Assignment
Somewhere below, one line contains "CdSe (zincblende), r²SCAN" and a later line contains "VASP ran with". Output those two lines and everything between them exactly, and nothing else.

^^^^^^^^

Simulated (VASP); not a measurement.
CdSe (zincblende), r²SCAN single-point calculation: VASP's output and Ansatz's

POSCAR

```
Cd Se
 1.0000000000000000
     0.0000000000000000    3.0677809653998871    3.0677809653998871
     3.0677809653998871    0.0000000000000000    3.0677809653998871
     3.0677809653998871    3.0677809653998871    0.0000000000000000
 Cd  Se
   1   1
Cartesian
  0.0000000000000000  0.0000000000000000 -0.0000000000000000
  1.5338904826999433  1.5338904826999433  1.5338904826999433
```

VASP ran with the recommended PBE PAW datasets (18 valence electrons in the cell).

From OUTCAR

^^^^^^^^

Exercise output
CdSe (zincblende), r²SCAN single-point calculation: VASP's output and Ansatz's

POSCAR

```
Cd Se
 1.0000000000000000
     0.0000000000000000    3.0677809653998871    3.0677809653998871
     3.0677809653998871    0.0000000000000000    3.0677809653998871
     3.0677809653998871    3.0677809653998871    0.0000000000000000
 Cd  Se
   1   1
Cartesian
  0.0000000000000000  0.0000000000000000 -0.0000000000000000
  1.5338904826999433  1.5338904826999433  1.5338904826999433
```

VASP ran with the recommended PBE PAW datasets (18 valence electrons in the cell).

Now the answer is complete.